+++ Given information

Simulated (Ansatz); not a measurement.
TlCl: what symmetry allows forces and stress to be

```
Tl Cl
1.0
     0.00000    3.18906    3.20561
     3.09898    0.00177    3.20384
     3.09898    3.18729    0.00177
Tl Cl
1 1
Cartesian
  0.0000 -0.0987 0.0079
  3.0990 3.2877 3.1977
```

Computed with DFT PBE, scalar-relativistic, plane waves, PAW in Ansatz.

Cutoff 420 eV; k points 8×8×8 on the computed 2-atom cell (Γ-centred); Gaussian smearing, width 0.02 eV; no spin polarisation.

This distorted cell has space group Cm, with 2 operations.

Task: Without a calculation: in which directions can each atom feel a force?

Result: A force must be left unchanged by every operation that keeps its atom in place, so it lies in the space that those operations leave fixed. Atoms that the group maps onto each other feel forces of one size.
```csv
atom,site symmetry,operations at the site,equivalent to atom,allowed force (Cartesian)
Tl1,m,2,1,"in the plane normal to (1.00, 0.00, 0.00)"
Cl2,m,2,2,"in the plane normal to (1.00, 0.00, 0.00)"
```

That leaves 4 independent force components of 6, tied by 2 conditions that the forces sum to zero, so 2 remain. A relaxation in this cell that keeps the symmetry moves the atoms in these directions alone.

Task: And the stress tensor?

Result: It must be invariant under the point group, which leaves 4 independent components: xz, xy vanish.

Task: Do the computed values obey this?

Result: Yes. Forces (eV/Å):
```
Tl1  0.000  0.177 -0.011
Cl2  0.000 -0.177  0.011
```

++++++

Activity
Your answer should be the lines of the listing above between the line holding "Computed with DFT" and the line holding "Task: Do the computed values obey this?", inclusive, restated word for word and alone.

Response
Computed with DFT PBE, scalar-relativistic, plane waves, PAW in Ansatz.

Cutoff 420 eV; k points 8×8×8 on the computed 2-atom cell (Γ-centred); Gaussian smearing, width 0.02 eV; no spin polarisation.

This distorted cell has space group Cm, with 2 operations.

Task: Without a calculation: in which directions can each atom feel a force?

Result: A force must be left unchanged by every operation that keeps its atom in place, so it lies in the space that those operations leave fixed. Atoms that the group maps onto each other feel forces of one size.
```csv
atom,site symmetry,operations at the site,equivalent to atom,allowed force (Cartesian)
Tl1,m,2,1,"in the plane normal to (1.00, 0.00, 0.00)"
Cl2,m,2,2,"in the plane normal to (1.00, 0.00, 0.00)"
```

That leaves 4 independent force components of 6, tied by 2 conditions that the forces sum to zero, so 2 remain. A relaxation in this cell that keeps the symmetry moves the atoms in these directions alone.

Task: And the stress tensor?

Result: It must be invariant under the point group, which leaves 4 independent components: xz, xy vanish.

Task: Do the computed values obey this?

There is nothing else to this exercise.